## Activity
Give back the data in full. Leave nothing out.

## Source data
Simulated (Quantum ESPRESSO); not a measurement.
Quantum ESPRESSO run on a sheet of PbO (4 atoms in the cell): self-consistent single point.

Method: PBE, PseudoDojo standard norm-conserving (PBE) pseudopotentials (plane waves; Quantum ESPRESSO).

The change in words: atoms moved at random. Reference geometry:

## Task solution
Simulated (Quantum ESPRESSO); not a measurement.
Quantum ESPRESSO run on a sheet of PbO (4 atoms in the cell): self-consistent single point.

Method: PBE, PseudoDojo standard norm-conserving (PBE) pseudopotentials (plane waves; Quantum ESPRESSO).

The change in words: atoms moved at random. Reference geometry:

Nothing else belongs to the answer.